─── Recorded data ───

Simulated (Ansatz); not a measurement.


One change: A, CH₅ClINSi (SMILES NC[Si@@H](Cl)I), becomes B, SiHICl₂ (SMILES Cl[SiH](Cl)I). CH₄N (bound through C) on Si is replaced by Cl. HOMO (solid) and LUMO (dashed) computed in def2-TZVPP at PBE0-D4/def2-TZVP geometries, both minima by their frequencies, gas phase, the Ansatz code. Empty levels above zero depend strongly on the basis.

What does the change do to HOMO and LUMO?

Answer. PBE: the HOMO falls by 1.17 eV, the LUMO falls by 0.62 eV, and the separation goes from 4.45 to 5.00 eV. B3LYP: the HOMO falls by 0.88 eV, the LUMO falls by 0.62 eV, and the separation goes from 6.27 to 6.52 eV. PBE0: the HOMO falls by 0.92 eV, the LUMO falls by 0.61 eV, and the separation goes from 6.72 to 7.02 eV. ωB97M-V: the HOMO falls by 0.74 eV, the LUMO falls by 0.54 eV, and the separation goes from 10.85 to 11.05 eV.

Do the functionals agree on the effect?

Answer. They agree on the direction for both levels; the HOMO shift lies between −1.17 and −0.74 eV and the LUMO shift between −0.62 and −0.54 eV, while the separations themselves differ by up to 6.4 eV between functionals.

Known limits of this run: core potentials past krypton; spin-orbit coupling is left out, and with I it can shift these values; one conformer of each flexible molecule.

───

Work order: Print the first line of the records above and each line after it, exactly, through the line with "Answer. They agree".

Written solution:
Simulated (Ansatz); not a measurement.


One change: A, CH₅ClINSi (SMILES NC[Si@@H](Cl)I), becomes B, SiHICl₂ (SMILES Cl[SiH](Cl)I). CH₄N (bound through C) on Si is replaced by Cl. HOMO (solid) and LUMO (dashed) computed in def2-TZVPP at PBE0-D4/def2-TZVP geometries, both minima by their frequencies, gas phase, the Ansatz code. Empty levels above zero depend strongly on the basis.

What does the change do to HOMO and LUMO?

Answer. PBE: the HOMO falls by 1.17 eV, the LUMO falls by 0.62 eV, and the separation goes from 4.45 to 5.00 eV. B3LYP: the HOMO falls by 0.88 eV, the LUMO falls by 0.62 eV, and the separation goes from 6.27 to 6.52 eV. PBE0: the HOMO falls by 0.92 eV, the LUMO falls by 0.61 eV, and the separation goes from 6.72 to 7.02 eV. ωB97M-V: the HOMO falls by 0.74 eV, the LUMO falls by 0.54 eV, and the separation goes from 10.85 to 11.05 eV.

Do the functionals agree on the effect?

Answer. They agree on the direction for both levels; the HOMO shift lies between −1.17 and −0.74 eV and the LUMO shift between −0.62 and −0.54 eV, while the separations themselves differ by up to 6.4 eV between functionals.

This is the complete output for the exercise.